[[ DATA EXTRACTS, beginning ]]

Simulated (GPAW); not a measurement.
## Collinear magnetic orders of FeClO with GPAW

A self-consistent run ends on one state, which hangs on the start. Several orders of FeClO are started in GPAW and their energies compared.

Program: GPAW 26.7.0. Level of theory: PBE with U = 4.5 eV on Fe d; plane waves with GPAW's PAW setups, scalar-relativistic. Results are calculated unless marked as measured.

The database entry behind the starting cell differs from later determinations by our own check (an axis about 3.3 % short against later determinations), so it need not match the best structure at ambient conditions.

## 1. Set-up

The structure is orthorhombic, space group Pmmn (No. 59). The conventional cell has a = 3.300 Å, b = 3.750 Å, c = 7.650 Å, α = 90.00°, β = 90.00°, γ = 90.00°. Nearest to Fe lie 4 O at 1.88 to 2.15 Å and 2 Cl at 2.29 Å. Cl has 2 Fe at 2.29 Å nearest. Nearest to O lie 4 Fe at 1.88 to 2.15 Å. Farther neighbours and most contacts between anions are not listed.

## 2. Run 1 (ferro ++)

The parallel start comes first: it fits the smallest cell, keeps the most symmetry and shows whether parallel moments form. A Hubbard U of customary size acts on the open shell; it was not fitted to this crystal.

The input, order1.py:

[[ DATA EXTRACTS, end ]]

= WORK ITEM =
In the listing above, please copy exactly the lines from the first through the one that contains "The parallel start", and no others.

= SOLUTION =
Simulated (GPAW); not a measurement.
## Collinear magnetic orders of FeClO with GPAW

A self-consistent run ends on one state, which hangs on the start. Several orders of FeClO are started in GPAW and their energies compared.

Program: GPAW 26.7.0. Level of theory: PBE with U = 4.5 eV on Fe d; plane waves with GPAW's PAW setups, scalar-relativistic. Results are calculated unless marked as measured.

The database entry behind the starting cell differs from later determinations by our own check (an axis about 3.3 % short against later determinations), so it need not match the best structure at ambient conditions.

## 1. Set-up

The structure is orthorhombic, space group Pmmn (No. 59). The conventional cell has a = 3.300 Å, b = 3.750 Å, c = 7.650 Å, α = 90.00°, β = 90.00°, γ = 90.00°. Nearest to Fe lie 4 O at 1.88 to 2.15 Å and 2 Cl at 2.29 Å. Cl has 2 Fe at 2.29 Å nearest. Nearest to O lie 4 Fe at 1.88 to 2.15 Å. Farther neighbours and most contacts between anions are not listed.

## 2. Run 1 (ferro ++)

The parallel start comes first: it fits the smallest cell, keeps the most symmetry and shows whether parallel moments form. A Hubbard U of customary size acts on the open shell; it was not fitted to this crystal.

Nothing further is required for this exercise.